▬▬▬▬▬▬
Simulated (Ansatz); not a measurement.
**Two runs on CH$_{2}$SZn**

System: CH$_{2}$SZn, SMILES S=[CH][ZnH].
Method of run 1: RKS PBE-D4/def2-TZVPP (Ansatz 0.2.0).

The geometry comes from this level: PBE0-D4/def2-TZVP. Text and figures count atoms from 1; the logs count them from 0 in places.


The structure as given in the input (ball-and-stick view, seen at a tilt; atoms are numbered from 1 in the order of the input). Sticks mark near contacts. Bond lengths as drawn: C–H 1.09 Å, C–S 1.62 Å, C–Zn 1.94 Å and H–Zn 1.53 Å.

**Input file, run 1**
▬▬▬▬▬▬

Requirement: What's needed is every line of the listing, transcribed word for word.

Task response:
Simulated (Ansatz); not a measurement.
**Two runs on CH$_{2}$SZn**

System: CH$_{2}$SZn, SMILES S=[CH][ZnH].
Method of run 1: RKS PBE-D4/def2-TZVPP (Ansatz 0.2.0).

The geometry comes from this level: PBE0-D4/def2-TZVP. Text and figures count atoms from 1; the logs count them from 0 in places.


The structure as given in the input (ball-and-stick view, seen at a tilt; atoms are numbered from 1 in the order of the input). Sticks mark near contacts. Bond lengths as drawn: C–H 1.09 Å, C–S 1.62 Å, C–Zn 1.94 Å and H–Zn 1.53 Å.

**Input file, run 1**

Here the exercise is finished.